* _Requirement_: Only some lines are wanted. Transcribe, exactly, the lines below from the line with "Measurements of this" up to and including the line with "Band structure, PBEsol**".

▽

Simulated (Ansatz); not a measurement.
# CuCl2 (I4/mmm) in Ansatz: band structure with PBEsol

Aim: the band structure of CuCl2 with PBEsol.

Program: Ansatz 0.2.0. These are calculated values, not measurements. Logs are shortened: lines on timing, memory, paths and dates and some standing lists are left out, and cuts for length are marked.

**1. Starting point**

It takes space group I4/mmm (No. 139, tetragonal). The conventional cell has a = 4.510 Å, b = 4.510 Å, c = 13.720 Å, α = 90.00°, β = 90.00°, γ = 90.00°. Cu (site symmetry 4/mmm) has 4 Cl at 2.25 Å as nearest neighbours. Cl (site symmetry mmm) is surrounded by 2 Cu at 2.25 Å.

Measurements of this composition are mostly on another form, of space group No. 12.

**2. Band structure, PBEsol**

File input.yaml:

△

* _Written response_:
Measurements of this composition are mostly on another form, of space group No. 12.

**2. Band structure, PBEsol**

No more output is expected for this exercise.